* Information
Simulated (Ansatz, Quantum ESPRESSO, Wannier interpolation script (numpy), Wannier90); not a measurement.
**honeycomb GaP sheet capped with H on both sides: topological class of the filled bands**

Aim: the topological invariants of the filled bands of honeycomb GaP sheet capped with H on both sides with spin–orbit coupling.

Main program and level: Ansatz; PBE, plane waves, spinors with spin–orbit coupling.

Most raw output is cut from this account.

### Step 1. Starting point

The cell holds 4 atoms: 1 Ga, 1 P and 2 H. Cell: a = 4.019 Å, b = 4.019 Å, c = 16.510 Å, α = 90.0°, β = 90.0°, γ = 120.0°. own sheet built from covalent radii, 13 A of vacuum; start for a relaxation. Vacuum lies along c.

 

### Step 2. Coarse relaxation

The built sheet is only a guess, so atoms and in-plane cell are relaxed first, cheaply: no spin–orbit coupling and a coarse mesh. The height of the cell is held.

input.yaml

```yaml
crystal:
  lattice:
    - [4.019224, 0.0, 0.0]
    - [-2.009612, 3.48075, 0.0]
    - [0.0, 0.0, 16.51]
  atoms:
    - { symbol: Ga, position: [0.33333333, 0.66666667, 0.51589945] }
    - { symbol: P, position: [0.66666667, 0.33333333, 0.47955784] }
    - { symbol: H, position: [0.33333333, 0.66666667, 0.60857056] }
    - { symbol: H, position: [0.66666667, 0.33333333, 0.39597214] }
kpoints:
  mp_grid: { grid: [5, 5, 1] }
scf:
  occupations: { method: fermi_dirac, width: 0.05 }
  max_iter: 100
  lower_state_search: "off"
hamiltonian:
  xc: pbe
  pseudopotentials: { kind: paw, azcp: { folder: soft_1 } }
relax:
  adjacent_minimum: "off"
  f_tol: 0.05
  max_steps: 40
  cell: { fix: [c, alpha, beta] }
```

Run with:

* Work item
Repeat exactly, and only, the run of lines from the start of the material above through the line that holds "the filled bands**".

* Written reply
Simulated (Ansatz, Quantum ESPRESSO, Wannier interpolation script (numpy), Wannier90); not a measurement.
**honeycomb GaP sheet capped with H on both sides: topological class of the filled bands**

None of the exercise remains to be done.